WORK ORDER —
Set down the records again. Every word and mark must match exactly.

[PROVIDED RECORDS Boundary: Start]

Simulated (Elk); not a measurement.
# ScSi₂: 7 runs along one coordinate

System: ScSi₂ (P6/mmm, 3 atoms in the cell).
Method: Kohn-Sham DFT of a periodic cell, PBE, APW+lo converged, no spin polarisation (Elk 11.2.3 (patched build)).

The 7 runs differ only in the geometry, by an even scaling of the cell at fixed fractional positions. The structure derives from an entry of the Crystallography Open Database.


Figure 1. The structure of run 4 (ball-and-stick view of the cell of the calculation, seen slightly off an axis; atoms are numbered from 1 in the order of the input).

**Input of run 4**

[PROVIDED RECORDS Boundary: End]

EXERCISE ANSWER —
Simulated (Elk); not a measurement.
# ScSi₂: 7 runs along one coordinate

System: ScSi₂ (P6/mmm, 3 atoms in the cell).
Method: Kohn-Sham DFT of a periodic cell, PBE, APW+lo converged, no spin polarisation (Elk 11.2.3 (patched build)).

The 7 runs differ only in the geometry, by an even scaling of the cell at fixed fractional positions. The structure derives from an entry of the Crystallography Open Database.


Figure 1. The structure of run 4 (ball-and-stick view of the cell of the calculation, seen slightly off an axis; atoms are numbered from 1 in the order of the input).

**Input of run 4**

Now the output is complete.